§ Activity: The records are to be reproduced verbatim.

§ Data:
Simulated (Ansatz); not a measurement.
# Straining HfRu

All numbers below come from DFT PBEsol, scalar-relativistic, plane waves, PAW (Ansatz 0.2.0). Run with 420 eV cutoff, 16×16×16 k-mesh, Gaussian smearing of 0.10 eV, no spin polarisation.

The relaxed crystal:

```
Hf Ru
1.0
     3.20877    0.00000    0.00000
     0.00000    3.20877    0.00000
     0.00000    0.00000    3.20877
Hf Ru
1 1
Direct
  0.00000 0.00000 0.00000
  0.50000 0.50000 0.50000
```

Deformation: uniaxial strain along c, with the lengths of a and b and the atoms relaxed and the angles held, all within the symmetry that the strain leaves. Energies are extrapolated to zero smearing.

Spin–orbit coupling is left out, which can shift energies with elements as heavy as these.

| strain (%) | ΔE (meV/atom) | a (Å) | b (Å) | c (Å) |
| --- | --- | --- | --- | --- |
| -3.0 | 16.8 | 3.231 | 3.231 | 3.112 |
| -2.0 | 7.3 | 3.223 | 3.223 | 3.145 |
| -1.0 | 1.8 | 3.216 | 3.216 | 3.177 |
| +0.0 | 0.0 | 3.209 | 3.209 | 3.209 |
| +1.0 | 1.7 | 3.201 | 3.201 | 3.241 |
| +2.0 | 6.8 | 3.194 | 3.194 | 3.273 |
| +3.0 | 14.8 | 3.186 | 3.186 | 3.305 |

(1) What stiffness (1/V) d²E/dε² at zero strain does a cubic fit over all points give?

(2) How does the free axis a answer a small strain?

§ Worked solution:
Simulated (Ansatz); not a measurement.
# Straining HfRu

All numbers below come from DFT PBEsol, scalar-relativistic, plane waves, PAW (Ansatz 0.2.0). Run with 420 eV cutoff, 16×16×16 k-mesh, Gaussian smearing of 0.10 eV, no spin polarisation.

The relaxed crystal:

```
Hf Ru
1.0
     3.20877    0.00000    0.00000
     0.00000    3.20877    0.00000
     0.00000    0.00000    3.20877
Hf Ru
1 1
Direct
  0.00000 0.00000 0.00000
  0.50000 0.50000 0.50000
```

Deformation: uniaxial strain along c, with the lengths of a and b and the atoms relaxed and the angles held, all within the symmetry that the strain leaves. Energies are extrapolated to zero smearing.

Spin–orbit coupling is left out, which can shift energies with elements as heavy as these.

| strain (%) | ΔE (meV/atom) | a (Å) | b (Å) | c (Å) |
| --- | --- | --- | --- | --- |
| -3.0 | 16.8 | 3.231 | 3.231 | 3.112 |
| -2.0 | 7.3 | 3.223 | 3.223 | 3.145 |
| -1.0 | 1.8 | 3.216 | 3.216 | 3.177 |
| +0.0 | 0.0 | 3.209 | 3.209 | 3.209 |
| +1.0 | 1.7 | 3.201 | 3.201 | 3.241 |
| +2.0 | 6.8 | 3.194 | 3.194 | 3.273 |
| +3.0 | 14.8 | 3.186 | 3.186 | 3.305 |

(1) What stiffness (1/V) d²E/dε² at zero strain does a cubic fit over all points give?

(2) How does the free axis a answer a small strain?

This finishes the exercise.